**Requirement**
Start at the first line of the material below and retype each line through the one containing "### 16. A repeat with changed settings", exactly.

● ● ● ● ●

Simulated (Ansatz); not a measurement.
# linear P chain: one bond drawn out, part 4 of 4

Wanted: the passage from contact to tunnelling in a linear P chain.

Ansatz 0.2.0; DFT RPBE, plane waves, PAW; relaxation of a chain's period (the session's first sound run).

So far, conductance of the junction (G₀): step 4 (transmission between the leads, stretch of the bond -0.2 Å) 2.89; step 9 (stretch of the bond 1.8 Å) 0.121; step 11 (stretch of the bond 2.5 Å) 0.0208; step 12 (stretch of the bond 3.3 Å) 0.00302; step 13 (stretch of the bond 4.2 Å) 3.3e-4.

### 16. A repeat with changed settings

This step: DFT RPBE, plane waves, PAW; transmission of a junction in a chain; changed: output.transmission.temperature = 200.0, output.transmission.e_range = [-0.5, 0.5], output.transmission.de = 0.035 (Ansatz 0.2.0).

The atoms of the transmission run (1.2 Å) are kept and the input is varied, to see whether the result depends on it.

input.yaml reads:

● ● ● ● ●

**Exercise response**
Simulated (Ansatz); not a measurement.
# linear P chain: one bond drawn out, part 4 of 4

Wanted: the passage from contact to tunnelling in a linear P chain.

Ansatz 0.2.0; DFT RPBE, plane waves, PAW; relaxation of a chain's period (the session's first sound run).

So far, conductance of the junction (G₀): step 4 (transmission between the leads, stretch of the bond -0.2 Å) 2.89; step 9 (stretch of the bond 1.8 Å) 0.121; step 11 (stretch of the bond 2.5 Å) 0.0208; step 12 (stretch of the bond 3.3 Å) 0.00302; step 13 (stretch of the bond 4.2 Å) 3.3e-4.

### 16. A repeat with changed settings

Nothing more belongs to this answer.